- **Task item**: The reply to the records below should contain exactly the lines from the line with "7 | 19.01 |" through the line with "1 | 3.734 | -9.15 | 0.00 |", and nothing besides.

- **Records shown**:
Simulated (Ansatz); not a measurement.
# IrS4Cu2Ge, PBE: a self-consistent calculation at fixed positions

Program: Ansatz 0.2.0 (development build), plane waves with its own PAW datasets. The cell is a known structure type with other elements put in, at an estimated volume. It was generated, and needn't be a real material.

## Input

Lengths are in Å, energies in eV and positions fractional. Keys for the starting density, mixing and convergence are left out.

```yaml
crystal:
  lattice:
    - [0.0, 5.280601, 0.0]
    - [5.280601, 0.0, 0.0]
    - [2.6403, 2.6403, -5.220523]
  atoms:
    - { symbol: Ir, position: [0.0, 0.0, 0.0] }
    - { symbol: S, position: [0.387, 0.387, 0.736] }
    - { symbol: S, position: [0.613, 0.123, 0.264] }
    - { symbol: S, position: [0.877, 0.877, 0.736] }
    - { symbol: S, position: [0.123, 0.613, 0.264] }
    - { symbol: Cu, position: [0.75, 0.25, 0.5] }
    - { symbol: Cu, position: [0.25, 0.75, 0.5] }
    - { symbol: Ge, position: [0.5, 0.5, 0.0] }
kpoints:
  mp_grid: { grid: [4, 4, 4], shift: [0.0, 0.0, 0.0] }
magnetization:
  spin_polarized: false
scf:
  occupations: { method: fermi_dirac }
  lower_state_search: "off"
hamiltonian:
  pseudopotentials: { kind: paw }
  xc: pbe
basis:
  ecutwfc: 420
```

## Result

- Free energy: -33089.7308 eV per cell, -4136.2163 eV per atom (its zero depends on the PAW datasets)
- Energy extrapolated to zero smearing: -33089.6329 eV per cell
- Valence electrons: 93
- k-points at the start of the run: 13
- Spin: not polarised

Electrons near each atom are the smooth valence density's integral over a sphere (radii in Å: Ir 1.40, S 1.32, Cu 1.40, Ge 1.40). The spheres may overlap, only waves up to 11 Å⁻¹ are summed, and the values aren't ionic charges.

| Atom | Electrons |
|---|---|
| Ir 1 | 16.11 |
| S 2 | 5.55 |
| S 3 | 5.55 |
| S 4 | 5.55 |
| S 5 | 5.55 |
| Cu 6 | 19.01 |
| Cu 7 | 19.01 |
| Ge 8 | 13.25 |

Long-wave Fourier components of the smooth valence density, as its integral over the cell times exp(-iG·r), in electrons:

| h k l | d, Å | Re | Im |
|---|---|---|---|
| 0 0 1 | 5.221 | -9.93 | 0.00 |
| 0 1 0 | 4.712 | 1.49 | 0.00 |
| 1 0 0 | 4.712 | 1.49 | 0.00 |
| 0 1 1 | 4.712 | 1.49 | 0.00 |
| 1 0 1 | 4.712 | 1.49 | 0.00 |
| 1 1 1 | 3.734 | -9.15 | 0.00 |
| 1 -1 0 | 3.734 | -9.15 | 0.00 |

- **Your solution**:
| Cu 7 | 19.01 |
| Ge 8 | 13.25 |

Long-wave Fourier components of the smooth valence density, as its integral over the cell times exp(-iG·r), in electrons:

| h k l | d, Å | Re | Im |
|---|---|---|---|
| 0 0 1 | 5.221 | -9.93 | 0.00 |
| 0 1 0 | 4.712 | 1.49 | 0.00 |
| 1 0 0 | 4.712 | 1.49 | 0.00 |
| 0 1 1 | 4.712 | 1.49 | 0.00 |
| 1 0 1 | 4.712 | 1.49 | 0.00 |
| 1 1 1 | 3.734 | -9.15 | 0.00 |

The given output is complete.